REQUIRED ACTION – Please return the entries, omitting and altering nothing.

PROVIDED INFORMATION –
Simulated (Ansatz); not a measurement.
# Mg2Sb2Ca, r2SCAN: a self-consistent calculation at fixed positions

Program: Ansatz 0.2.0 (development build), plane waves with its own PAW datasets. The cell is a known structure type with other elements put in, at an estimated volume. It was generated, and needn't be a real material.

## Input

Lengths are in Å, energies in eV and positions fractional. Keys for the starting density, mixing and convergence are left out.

WRITTEN SOLUTION –
Simulated (Ansatz); not a measurement.
# Mg2Sb2Ca, r2SCAN: a self-consistent calculation at fixed positions

Program: Ansatz 0.2.0 (development build), plane waves with its own PAW datasets. The cell is a known structure type with other elements put in, at an estimated volume. It was generated, and needn't be a real material.

## Input

Lengths are in Å, energies in eV and positions fractional. Keys for the starting density, mixing and convergence are left out.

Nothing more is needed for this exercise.